→ **DATA RECORDS**
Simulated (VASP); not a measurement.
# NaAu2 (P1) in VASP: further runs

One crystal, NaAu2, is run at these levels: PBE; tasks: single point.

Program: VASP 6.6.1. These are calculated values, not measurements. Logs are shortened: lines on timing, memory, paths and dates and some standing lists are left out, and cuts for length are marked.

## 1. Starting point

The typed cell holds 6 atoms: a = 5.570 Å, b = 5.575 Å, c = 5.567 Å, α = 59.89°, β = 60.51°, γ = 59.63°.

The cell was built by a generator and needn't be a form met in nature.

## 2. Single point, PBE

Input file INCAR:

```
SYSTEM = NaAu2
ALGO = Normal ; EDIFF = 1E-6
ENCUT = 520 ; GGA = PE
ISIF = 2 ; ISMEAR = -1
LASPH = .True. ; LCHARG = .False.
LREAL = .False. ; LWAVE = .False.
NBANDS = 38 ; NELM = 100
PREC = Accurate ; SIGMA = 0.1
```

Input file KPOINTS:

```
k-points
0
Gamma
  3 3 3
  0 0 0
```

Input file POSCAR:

→ **REQUIREMENT**
Write each entry out again, exactly as it reads above.

→ **TASK OUTPUT**
Simulated (VASP); not a measurement.
# NaAu2 (P1) in VASP: further runs

One crystal, NaAu2, is run at these levels: PBE; tasks: single point.

Program: VASP 6.6.1. These are calculated values, not measurements. Logs are shortened: lines on timing, memory, paths and dates and some standing lists are left out, and cuts for length are marked.

## 1. Starting point

The typed cell holds 6 atoms: a = 5.570 Å, b = 5.575 Å, c = 5.567 Å, α = 59.89°, β = 60.51°, γ = 59.63°.

The cell was built by a generator and needn't be a form met in nature.

## 2. Single point, PBE

Input file INCAR:

```
SYSTEM = NaAu2
ALGO = Normal ; EDIFF = 1E-6
ENCUT = 520 ; GGA = PE
ISIF = 2 ; ISMEAR = -1
LASPH = .True. ; LCHARG = .False.
LREAL = .False. ; LWAVE = .False.
NBANDS = 38 ; NELM = 100
PREC = Accurate ; SIGMA = 0.1
```

Input file KPOINTS:

```
k-points
0
Gamma
  3 3 3
  0 0 0
```

Input file POSCAR:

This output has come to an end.